** Opening Record extracts block **

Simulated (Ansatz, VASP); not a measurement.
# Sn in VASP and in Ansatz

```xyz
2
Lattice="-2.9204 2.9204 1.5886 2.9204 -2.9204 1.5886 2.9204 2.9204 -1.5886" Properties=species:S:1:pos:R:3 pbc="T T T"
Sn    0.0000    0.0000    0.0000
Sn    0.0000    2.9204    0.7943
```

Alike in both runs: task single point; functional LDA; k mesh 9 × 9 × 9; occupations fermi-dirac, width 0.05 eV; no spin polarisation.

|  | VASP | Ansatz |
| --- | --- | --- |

** Closing Record extracts block **

Work order :: Each entry is to be returned in full, character for character.

Task output ::
Simulated (Ansatz, VASP); not a measurement.
# Sn in VASP and in Ansatz

```xyz
2
Lattice="-2.9204 2.9204 1.5886 2.9204 -2.9204 1.5886 2.9204 2.9204 -1.5886" Properties=species:S:1:pos:R:3 pbc="T T T"
Sn    0.0000    0.0000    0.0000
Sn    0.0000    2.9204    0.7943
```

Alike in both runs: task single point; functional LDA; k mesh 9 × 9 × 9; occupations fermi-dirac, width 0.05 eV; no spin polarisation.

|  | VASP | Ansatz |
| --- | --- | --- |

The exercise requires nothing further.